START Information provided

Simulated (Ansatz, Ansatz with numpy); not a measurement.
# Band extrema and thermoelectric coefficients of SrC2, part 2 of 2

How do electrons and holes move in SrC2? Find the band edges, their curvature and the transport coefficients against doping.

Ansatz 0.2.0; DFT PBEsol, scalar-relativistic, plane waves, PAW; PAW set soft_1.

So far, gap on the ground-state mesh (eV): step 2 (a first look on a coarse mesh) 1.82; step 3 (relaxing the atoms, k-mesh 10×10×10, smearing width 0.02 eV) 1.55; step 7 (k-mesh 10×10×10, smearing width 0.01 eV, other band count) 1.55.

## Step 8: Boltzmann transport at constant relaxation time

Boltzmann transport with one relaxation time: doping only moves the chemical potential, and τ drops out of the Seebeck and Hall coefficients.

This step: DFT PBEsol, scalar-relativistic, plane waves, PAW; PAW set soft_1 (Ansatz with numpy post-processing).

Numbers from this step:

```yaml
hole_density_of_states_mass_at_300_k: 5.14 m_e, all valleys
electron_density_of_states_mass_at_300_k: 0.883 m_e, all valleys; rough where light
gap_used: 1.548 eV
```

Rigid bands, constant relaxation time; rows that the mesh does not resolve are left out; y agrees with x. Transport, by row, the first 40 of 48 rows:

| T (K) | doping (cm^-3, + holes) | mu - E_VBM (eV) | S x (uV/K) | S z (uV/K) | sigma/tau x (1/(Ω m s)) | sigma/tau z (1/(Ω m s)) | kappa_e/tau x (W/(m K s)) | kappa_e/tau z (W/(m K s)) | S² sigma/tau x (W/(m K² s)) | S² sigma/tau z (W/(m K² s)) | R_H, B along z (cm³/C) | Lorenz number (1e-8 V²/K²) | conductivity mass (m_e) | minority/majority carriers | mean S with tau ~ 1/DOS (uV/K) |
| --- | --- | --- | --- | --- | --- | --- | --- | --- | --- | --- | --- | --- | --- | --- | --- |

END Information provided

Each line from the first line of the listing through the line with "1/DOS (uV/K) |" must be output exactly, both ends included, and no other line may appear.

Simulated (Ansatz, Ansatz with numpy); not a measurement.
# Band extrema and thermoelectric coefficients of SrC2, part 2 of 2

How do electrons and holes move in SrC2? Find the band edges, their curvature and the transport coefficients against doping.

Ansatz 0.2.0; DFT PBEsol, scalar-relativistic, plane waves, PAW; PAW set soft_1.

So far, gap on the ground-state mesh (eV): step 2 (a first look on a coarse mesh) 1.82; step 3 (relaxing the atoms, k-mesh 10×10×10, smearing width 0.02 eV) 1.55; step 7 (k-mesh 10×10×10, smearing width 0.01 eV, other band count) 1.55.

## Step 8: Boltzmann transport at constant relaxation time

Boltzmann transport with one relaxation time: doping only moves the chemical potential, and τ drops out of the Seebeck and Hall coefficients.

This step: DFT PBEsol, scalar-relativistic, plane waves, PAW; PAW set soft_1 (Ansatz with numpy post-processing).

Numbers from this step:

```yaml
hole_density_of_states_mass_at_300_k: 5.14 m_e, all valleys
electron_density_of_states_mass_at_300_k: 0.883 m_e, all valleys; rough where light
gap_used: 1.548 eV
```

Rigid bands, constant relaxation time; rows that the mesh does not resolve are left out; y agrees with x. Transport, by row, the first 40 of 48 rows:

| T (K) | doping (cm^-3, + holes) | mu - E_VBM (eV) | S x (uV/K) | S z (uV/K) | sigma/tau x (1/(Ω m s)) | sigma/tau z (1/(Ω m s)) | kappa_e/tau x (W/(m K s)) | kappa_e/tau z (W/(m K s)) | S² sigma/tau x (W/(m K² s)) | S² sigma/tau z (W/(m K² s)) | R_H, B along z (cm³/C) | Lorenz number (1e-8 V²/K²) | conductivity mass (m_e) | minority/majority carriers | mean S with tau ~ 1/DOS (uV/K) |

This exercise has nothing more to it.